Record excerpts |
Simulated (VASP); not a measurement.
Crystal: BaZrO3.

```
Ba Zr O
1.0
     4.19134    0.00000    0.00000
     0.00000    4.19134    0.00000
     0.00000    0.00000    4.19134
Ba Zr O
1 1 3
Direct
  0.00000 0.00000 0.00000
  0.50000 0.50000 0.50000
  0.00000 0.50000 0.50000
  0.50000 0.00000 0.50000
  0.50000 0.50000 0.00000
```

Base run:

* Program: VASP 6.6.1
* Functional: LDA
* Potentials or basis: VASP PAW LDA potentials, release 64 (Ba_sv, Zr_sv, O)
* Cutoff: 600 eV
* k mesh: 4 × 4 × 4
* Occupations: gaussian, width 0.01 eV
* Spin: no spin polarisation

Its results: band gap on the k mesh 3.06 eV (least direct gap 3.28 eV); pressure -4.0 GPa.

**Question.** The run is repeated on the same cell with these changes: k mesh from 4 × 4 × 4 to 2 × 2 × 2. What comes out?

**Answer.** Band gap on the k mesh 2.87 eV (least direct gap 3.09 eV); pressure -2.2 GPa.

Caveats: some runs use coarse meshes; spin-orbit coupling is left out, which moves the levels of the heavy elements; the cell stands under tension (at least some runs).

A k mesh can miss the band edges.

Assigned task |
Only the lines from the top of the data through the line that contains "Caveats: some runs" should be quoted, exactly as they stand.

Your response |
Simulated (VASP); not a measurement.
Crystal: BaZrO3.

```
Ba Zr O
1.0
     4.19134    0.00000    0.00000
     0.00000    4.19134    0.00000
     0.00000    0.00000    4.19134
Ba Zr O
1 1 3
Direct
  0.00000 0.00000 0.00000
  0.50000 0.50000 0.50000
  0.00000 0.50000 0.50000
  0.50000 0.00000 0.50000
  0.50000 0.50000 0.00000
```

Base run:

* Program: VASP 6.6.1
* Functional: LDA
* Potentials or basis: VASP PAW LDA potentials, release 64 (Ba_sv, Zr_sv, O)
* Cutoff: 600 eV
* k mesh: 4 × 4 × 4
* Occupations: gaussian, width 0.01 eV
* Spin: no spin polarisation

Its results: band gap on the k mesh 3.06 eV (least direct gap 3.28 eV); pressure -4.0 GPa.

**Question.** The run is repeated on the same cell with these changes: k mesh from 4 × 4 × 4 to 2 × 2 × 2. What comes out?

**Answer.** Band gap on the k mesh 2.87 eV (least direct gap 3.09 eV); pressure -2.2 GPa.

Caveats: some runs use coarse meshes; spin-orbit coupling is left out, which moves the levels of the heavy elements; the cell stands under tension (at least some runs).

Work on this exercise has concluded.